----------

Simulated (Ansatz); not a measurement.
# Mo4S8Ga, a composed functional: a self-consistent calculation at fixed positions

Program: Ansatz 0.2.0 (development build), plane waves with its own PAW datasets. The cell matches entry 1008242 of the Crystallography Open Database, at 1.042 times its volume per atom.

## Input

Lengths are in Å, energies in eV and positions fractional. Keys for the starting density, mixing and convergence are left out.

----------

Action item:
Retype only the lines running from the top of the listing to the line that holds "# Mo4S8Ga, a", both ends included.

Response:
Simulated (Ansatz); not a measurement.
# Mo4S8Ga, a composed functional: a self-consistent calculation at fixed positions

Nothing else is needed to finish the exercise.